SUPPLIED RECORDS.
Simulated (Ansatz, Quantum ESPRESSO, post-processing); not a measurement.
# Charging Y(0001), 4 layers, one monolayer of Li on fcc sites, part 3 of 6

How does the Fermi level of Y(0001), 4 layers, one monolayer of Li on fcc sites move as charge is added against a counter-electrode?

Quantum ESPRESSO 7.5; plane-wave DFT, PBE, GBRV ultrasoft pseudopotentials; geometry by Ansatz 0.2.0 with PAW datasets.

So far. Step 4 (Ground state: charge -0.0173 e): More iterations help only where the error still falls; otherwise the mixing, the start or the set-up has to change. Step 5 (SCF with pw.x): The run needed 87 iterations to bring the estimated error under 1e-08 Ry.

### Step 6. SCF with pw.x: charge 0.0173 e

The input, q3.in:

REQUIRED ACTION.
Lines from the start of the records through the one containing "Quantum ESPRESSO 7.5;" are what should be retyped, exactly and in full, both ends included.

RESPONSE AREA.
Simulated (Ansatz, Quantum ESPRESSO, post-processing); not a measurement.
# Charging Y(0001), 4 layers, one monolayer of Li on fcc sites, part 3 of 6

How does the Fermi level of Y(0001), 4 layers, one monolayer of Li on fcc sites move as charge is added against a counter-electrode?

Quantum ESPRESSO 7.5; plane-wave DFT, PBE, GBRV ultrasoft pseudopotentials; geometry by Ansatz 0.2.0 with PAW datasets.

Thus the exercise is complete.